■ DATA TO EXAMINE ■
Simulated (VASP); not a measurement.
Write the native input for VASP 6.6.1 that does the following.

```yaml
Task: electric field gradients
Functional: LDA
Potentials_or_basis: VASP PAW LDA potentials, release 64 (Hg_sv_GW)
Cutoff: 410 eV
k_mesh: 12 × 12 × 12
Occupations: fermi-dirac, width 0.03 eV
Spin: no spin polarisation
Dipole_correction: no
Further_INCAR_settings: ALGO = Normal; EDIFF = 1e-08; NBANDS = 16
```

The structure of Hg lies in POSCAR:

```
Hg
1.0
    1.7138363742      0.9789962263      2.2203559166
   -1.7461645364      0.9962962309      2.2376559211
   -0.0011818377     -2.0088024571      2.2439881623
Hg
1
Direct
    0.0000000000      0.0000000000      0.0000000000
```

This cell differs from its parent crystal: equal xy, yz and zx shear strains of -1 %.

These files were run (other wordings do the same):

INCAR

■ REQUIREMENT ■
For this exercise, set down all of the entries again word for word.

■ SOLUTION ■
Simulated (VASP); not a measurement.
Write the native input for VASP 6.6.1 that does the following.

```yaml
Task: electric field gradients
Functional: LDA
Potentials_or_basis: VASP PAW LDA potentials, release 64 (Hg_sv_GW)
Cutoff: 410 eV
k_mesh: 12 × 12 × 12
Occupations: fermi-dirac, width 0.03 eV
Spin: no spin polarisation
Dipole_correction: no
Further_INCAR_settings: ALGO = Normal; EDIFF = 1e-08; NBANDS = 16
```

The structure of Hg lies in POSCAR:

```
Hg
1.0
    1.7138363742      0.9789962263      2.2203559166
   -1.7461645364      0.9962962309      2.2376559211
   -0.0011818377     -2.0088024571      2.2439881623
Hg
1
Direct
    0.0000000000      0.0000000000      0.0000000000
```

This cell differs from its parent crystal: equal xy, yz and zx shear strains of -1 %.

These files were run (other wordings do the same):

INCAR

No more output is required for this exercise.